▶ [Recorded data]:
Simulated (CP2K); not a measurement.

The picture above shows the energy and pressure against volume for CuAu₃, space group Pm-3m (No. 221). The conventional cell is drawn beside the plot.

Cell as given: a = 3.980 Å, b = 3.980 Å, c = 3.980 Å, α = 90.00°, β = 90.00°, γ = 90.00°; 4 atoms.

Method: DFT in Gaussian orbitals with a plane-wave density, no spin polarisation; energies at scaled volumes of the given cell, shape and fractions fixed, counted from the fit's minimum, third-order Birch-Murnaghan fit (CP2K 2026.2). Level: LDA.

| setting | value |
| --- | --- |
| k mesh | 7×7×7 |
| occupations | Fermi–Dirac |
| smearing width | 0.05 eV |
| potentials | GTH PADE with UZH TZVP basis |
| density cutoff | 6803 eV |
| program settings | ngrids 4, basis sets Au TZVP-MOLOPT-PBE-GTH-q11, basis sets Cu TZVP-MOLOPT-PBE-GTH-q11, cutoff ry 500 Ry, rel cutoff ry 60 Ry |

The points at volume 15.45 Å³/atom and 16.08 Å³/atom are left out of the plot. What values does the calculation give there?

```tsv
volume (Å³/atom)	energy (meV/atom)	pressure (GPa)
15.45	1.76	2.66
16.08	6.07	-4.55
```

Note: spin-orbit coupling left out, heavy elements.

▶ [Requirement]: Give back exactly the lines of the listing, starting with the first and ending with the one bearing "The picture above". Add no other lines.

▶ [Exercise result]:
Simulated (CP2K); not a measurement.

The picture above shows the energy and pressure against volume for CuAu₃, space group Pm-3m (No. 221). The conventional cell is drawn beside the plot.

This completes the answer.